**GIVEN RECORDS**
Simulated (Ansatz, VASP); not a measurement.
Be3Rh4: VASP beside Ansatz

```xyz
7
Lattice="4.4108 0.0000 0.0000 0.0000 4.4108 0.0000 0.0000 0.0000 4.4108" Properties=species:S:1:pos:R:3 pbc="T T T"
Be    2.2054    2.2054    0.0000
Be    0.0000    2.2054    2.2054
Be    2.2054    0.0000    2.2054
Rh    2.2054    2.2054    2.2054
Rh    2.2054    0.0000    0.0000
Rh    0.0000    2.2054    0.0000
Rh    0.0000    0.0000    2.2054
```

**TASK ITEM**
Every single line in the records above must be written out exactly.

**EXERCISE OUTPUT**
Simulated (Ansatz, VASP); not a measurement.
Be3Rh4: VASP beside Ansatz

```xyz
7
Lattice="4.4108 0.0000 0.0000 0.0000 4.4108 0.0000 0.0000 0.0000 4.4108" Properties=species:S:1:pos:R:3 pbc="T T T"
Be    2.2054    2.2054    0.0000
Be    0.0000    2.2054    2.2054
Be    2.2054    0.0000    2.2054
Rh    2.2054    2.2054    2.2054
Rh    2.2054    0.0000    0.0000
Rh    0.0000    2.2054    0.0000
Rh    0.0000    0.0000    2.2054
```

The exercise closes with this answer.